→ Assignment: Reproduce, please, only the lines from the first line below to the line containing "# Defect calculation: Sn", inclusive.

*** Source data ***

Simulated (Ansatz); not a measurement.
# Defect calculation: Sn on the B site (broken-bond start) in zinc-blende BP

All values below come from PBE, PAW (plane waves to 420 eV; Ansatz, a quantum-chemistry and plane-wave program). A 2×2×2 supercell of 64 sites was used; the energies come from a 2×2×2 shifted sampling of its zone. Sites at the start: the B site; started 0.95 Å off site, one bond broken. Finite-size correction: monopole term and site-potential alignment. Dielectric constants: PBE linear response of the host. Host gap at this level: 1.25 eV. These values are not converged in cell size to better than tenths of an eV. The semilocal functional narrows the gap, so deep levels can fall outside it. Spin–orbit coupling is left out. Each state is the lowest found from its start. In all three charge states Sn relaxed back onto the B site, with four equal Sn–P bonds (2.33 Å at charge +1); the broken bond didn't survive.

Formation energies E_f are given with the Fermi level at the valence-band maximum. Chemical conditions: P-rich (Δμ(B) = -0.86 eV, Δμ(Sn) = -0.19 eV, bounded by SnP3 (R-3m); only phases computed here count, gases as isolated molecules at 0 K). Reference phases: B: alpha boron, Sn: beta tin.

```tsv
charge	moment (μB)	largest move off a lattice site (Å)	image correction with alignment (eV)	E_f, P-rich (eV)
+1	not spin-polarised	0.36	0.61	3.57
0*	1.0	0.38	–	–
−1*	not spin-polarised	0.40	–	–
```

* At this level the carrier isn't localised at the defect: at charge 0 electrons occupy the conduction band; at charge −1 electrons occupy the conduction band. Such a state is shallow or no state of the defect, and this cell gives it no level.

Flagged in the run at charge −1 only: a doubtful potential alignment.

*** End of Source data ***

→ Reply:
Simulated (Ansatz); not a measurement.
# Defect calculation: Sn on the B site (broken-bond start) in zinc-blende BP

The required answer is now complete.